#### [Task item]
Transcribe the data exactly, stopping after the "O 6 | 5.50 |" line.

#### [Recorded data]
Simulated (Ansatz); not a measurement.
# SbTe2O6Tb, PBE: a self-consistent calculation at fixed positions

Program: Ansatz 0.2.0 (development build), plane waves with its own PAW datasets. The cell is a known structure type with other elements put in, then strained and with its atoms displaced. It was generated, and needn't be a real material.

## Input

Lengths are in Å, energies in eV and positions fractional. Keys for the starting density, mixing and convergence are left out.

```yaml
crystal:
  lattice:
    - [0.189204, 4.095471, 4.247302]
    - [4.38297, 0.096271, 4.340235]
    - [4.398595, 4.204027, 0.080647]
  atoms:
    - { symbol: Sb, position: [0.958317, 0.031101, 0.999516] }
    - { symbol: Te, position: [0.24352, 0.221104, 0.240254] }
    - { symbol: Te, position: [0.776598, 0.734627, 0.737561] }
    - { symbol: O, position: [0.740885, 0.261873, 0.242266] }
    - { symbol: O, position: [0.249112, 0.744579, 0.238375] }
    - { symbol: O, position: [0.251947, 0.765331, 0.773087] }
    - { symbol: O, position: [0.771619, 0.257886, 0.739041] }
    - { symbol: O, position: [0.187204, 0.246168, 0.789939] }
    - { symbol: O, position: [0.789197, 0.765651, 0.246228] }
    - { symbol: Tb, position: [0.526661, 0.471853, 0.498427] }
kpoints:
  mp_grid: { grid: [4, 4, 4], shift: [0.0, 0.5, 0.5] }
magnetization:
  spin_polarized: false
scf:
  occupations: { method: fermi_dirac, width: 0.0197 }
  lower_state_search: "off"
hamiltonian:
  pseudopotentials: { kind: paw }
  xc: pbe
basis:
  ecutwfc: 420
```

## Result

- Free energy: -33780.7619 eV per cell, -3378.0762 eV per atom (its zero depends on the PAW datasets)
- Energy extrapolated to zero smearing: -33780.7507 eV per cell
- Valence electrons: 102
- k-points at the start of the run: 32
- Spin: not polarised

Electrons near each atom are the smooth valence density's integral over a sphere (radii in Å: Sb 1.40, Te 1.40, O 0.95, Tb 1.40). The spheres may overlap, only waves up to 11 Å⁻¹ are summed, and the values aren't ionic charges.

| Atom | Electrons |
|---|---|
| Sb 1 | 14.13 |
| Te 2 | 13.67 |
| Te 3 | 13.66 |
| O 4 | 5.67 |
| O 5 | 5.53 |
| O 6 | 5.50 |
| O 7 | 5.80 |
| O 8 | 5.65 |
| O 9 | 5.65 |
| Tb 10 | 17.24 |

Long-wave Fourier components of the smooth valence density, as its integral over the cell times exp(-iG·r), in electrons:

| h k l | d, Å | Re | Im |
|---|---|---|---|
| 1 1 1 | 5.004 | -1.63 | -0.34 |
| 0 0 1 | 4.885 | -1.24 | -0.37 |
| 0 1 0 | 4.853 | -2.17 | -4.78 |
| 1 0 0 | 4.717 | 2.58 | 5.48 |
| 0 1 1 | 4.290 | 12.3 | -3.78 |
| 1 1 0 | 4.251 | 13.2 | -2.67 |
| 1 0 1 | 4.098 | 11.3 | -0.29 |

#### [Response box]
Simulated (Ansatz); not a measurement.
# SbTe2O6Tb, PBE: a self-consistent calculation at fixed positions

Program: Ansatz 0.2.0 (development build), plane waves with its own PAW datasets. The cell is a known structure type with other elements put in, then strained and with its atoms displaced. It was generated, and needn't be a real material.

## Input

Lengths are in Å, energies in eV and positions fractional. Keys for the starting density, mixing and convergence are left out.

```yaml
crystal:
  lattice:
    - [0.189204, 4.095471, 4.247302]
    - [4.38297, 0.096271, 4.340235]
    - [4.398595, 4.204027, 0.080647]
  atoms:
    - { symbol: Sb, position: [0.958317, 0.031101, 0.999516] }
    - { symbol: Te, position: [0.24352, 0.221104, 0.240254] }
    - { symbol: Te, position: [0.776598, 0.734627, 0.737561] }
    - { symbol: O, position: [0.740885, 0.261873, 0.242266] }
    - { symbol: O, position: [0.249112, 0.744579, 0.238375] }
    - { symbol: O, position: [0.251947, 0.765331, 0.773087] }
    - { symbol: O, position: [0.771619, 0.257886, 0.739041] }
    - { symbol: O, position: [0.187204, 0.246168, 0.789939] }
    - { symbol: O, position: [0.789197, 0.765651, 0.246228] }
    - { symbol: Tb, position: [0.526661, 0.471853, 0.498427] }
kpoints:
  mp_grid: { grid: [4, 4, 4], shift: [0.0, 0.5, 0.5] }
magnetization:
  spin_polarized: false
scf:
  occupations: { method: fermi_dirac, width: 0.0197 }
  lower_state_search: "off"
hamiltonian:
  pseudopotentials: { kind: paw }
  xc: pbe
basis:
  ecutwfc: 420
```

## Result

- Free energy: -33780.7619 eV per cell, -3378.0762 eV per atom (its zero depends on the PAW datasets)
- Energy extrapolated to zero smearing: -33780.7507 eV per cell
- Valence electrons: 102
- k-points at the start of the run: 32
- Spin: not polarised

Electrons near each atom are the smooth valence density's integral over a sphere (radii in Å: Sb 1.40, Te 1.40, O 0.95, Tb 1.40). The spheres may overlap, only waves up to 11 Å⁻¹ are summed, and the values aren't ionic charges.

| Atom | Electrons |
|---|---|
| Sb 1 | 14.13 |
| Te 2 | 13.67 |
| Te 3 | 13.66 |
| O 4 | 5.67 |
| O 5 | 5.53 |
| O 6 | 5.50 |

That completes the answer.